(TASK ITEM) Reproduce only what lies between the first line of the material below and the line containing "Level of theory: DFT", with both of those lines included and every line kept exact.

(DATA TO EXAMINE)
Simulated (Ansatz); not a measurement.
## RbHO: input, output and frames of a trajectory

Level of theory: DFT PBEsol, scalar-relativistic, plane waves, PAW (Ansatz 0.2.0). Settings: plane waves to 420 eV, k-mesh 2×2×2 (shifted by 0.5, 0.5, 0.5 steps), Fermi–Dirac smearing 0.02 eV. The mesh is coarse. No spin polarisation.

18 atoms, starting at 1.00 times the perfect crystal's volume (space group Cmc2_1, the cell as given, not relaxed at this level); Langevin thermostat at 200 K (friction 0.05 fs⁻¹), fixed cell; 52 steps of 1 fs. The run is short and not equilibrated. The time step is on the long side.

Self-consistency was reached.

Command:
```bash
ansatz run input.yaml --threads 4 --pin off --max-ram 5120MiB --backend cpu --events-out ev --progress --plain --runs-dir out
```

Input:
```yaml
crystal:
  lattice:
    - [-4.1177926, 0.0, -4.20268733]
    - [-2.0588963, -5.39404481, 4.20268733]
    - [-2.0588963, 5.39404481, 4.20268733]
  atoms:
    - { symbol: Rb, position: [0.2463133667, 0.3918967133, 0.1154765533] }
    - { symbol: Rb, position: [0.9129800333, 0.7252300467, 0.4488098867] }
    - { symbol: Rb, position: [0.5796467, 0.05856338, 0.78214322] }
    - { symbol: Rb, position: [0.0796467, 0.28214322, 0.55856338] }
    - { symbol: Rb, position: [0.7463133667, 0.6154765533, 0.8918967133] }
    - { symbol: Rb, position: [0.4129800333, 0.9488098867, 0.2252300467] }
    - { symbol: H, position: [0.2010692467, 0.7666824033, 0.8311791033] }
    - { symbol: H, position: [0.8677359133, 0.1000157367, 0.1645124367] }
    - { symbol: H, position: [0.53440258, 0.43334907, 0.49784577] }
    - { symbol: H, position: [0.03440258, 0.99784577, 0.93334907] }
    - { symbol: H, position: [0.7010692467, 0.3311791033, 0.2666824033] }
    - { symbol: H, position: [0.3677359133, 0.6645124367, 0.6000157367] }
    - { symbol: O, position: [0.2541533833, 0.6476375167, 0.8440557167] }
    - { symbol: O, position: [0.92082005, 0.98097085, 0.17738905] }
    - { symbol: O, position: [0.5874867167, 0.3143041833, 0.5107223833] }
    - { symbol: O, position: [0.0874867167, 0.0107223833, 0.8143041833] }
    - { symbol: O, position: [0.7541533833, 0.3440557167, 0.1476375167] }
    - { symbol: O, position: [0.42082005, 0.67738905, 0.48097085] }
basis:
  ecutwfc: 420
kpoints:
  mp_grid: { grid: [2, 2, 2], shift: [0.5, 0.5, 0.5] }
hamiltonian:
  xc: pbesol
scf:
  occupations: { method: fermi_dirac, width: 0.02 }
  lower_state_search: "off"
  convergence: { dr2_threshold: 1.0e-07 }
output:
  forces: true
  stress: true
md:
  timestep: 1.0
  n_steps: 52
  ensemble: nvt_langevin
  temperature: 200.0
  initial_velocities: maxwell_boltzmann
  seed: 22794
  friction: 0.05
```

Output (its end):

(TASK SOLUTION)
Simulated (Ansatz); not a measurement.
## RbHO: input, output and frames of a trajectory

Level of theory: DFT PBEsol, scalar-relativistic, plane waves, PAW (Ansatz 0.2.0). Settings: plane waves to 420 eV, k-mesh 2×2×2 (shifted by 0.5, 0.5, 0.5 steps), Fermi–Dirac smearing 0.02 eV. The mesh is coarse. No spin polarisation.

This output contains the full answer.